### Work task
All of the data below should be written out again exactly.

### Records provided

- - -

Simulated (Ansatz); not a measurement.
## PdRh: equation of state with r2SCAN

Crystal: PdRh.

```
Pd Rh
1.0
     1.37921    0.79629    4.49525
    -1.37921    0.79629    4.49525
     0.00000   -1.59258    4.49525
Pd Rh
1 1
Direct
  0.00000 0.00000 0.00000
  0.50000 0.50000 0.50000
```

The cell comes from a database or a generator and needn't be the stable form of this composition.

- - -

### Task answer
Simulated (Ansatz); not a measurement.
## PdRh: equation of state with r2SCAN

Crystal: PdRh.

```
Pd Rh
1.0
     1.37921    0.79629    4.49525
    -1.37921    0.79629    4.49525
     0.00000   -1.59258    4.49525
Pd Rh
1 1
Direct
  0.00000 0.00000 0.00000
  0.50000 0.50000 0.50000
```

The cell comes from a database or a generator and needn't be the stable form of this composition.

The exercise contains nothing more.